▸ **DATA FOR REVIEW**
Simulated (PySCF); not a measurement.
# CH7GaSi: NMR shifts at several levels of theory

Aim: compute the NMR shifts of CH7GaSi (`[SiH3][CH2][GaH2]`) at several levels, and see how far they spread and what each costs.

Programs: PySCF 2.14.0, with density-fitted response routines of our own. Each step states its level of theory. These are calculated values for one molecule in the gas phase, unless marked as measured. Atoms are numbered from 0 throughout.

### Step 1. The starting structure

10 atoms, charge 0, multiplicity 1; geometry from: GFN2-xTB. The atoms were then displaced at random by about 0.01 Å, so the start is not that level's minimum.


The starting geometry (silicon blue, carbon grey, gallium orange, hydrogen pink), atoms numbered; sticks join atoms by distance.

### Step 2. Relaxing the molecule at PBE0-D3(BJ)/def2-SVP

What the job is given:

▸ **WORK ITEM**
Copy out the material above in full so that every line matches the original.

▸ **WRITTEN REPLY**
Simulated (PySCF); not a measurement.
# CH7GaSi: NMR shifts at several levels of theory

Aim: compute the NMR shifts of CH7GaSi (`[SiH3][CH2][GaH2]`) at several levels, and see how far they spread and what each costs.

Programs: PySCF 2.14.0, with density-fitted response routines of our own. Each step states its level of theory. These are calculated values for one molecule in the gas phase, unless marked as measured. Atoms are numbered from 0 throughout.

### Step 1. The starting structure

10 atoms, charge 0, multiplicity 1; geometry from: GFN2-xTB. The atoms were then displaced at random by about 0.01 Å, so the start is not that level's minimum.


The starting geometry (silicon blue, carbon grey, gallium orange, hydrogen pink), atoms numbered; sticks join atoms by distance.

### Step 2. Relaxing the molecule at PBE0-D3(BJ)/def2-SVP

What the job is given:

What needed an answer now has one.